---*---

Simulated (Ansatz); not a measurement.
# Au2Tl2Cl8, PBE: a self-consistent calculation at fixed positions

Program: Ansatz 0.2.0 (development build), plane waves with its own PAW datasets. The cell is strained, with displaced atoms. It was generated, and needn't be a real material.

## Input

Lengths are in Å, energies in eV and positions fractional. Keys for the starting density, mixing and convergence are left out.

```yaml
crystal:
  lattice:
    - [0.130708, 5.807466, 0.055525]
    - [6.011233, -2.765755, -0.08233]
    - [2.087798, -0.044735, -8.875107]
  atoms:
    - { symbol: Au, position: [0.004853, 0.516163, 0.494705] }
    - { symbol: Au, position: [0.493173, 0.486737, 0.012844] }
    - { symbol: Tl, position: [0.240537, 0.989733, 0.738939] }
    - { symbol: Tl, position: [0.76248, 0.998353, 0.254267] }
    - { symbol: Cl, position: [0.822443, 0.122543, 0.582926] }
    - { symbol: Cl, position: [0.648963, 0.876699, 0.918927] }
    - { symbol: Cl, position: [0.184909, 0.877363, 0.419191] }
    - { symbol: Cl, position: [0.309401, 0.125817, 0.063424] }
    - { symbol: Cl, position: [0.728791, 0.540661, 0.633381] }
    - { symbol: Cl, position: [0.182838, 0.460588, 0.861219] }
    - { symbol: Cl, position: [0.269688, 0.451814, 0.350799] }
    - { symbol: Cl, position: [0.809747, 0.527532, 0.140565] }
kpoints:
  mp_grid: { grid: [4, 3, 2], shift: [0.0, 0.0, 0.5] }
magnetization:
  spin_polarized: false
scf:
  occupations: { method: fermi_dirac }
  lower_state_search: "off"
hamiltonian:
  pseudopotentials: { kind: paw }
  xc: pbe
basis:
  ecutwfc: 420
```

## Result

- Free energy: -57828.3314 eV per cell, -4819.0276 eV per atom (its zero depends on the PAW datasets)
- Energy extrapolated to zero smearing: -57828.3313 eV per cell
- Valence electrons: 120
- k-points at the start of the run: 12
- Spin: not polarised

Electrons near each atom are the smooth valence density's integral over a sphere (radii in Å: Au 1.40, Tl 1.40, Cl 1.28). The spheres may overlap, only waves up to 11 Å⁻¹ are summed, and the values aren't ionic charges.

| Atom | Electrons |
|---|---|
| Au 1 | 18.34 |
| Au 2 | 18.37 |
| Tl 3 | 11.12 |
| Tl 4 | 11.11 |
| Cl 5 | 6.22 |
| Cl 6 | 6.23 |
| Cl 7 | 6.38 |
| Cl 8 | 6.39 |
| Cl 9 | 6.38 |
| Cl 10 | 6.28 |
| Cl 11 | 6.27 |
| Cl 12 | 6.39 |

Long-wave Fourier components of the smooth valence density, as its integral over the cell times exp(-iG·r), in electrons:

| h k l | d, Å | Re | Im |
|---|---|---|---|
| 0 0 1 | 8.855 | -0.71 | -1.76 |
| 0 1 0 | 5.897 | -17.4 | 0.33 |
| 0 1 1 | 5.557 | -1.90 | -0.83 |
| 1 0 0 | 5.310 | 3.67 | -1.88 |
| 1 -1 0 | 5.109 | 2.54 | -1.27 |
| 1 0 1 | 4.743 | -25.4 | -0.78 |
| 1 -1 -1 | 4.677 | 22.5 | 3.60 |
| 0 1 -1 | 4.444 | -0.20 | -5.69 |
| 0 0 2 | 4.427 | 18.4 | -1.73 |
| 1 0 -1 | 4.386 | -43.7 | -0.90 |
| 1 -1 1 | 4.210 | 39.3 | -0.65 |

---*---

Exercise
Copy out the lines above exactly, beginning at the one that contains "Å | Re | Im |" and ending at the one that contains "-43.7 | -0.90 |".

Written response
| h k l | d, Å | Re | Im |
|---|---|---|---|
| 0 0 1 | 8.855 | -0.71 | -1.76 |
| 0 1 0 | 5.897 | -17.4 | 0.33 |
| 0 1 1 | 5.557 | -1.90 | -0.83 |
| 1 0 0 | 5.310 | 3.67 | -1.88 |
| 1 -1 0 | 5.109 | 2.54 | -1.27 |
| 1 0 1 | 4.743 | -25.4 | -0.78 |
| 1 -1 -1 | 4.677 | 22.5 | 3.60 |
| 0 1 -1 | 4.444 | -0.20 | -5.69 |
| 0 0 2 | 4.427 | 18.4 | -1.73 |
| 1 0 -1 | 4.386 | -43.7 | -0.90 |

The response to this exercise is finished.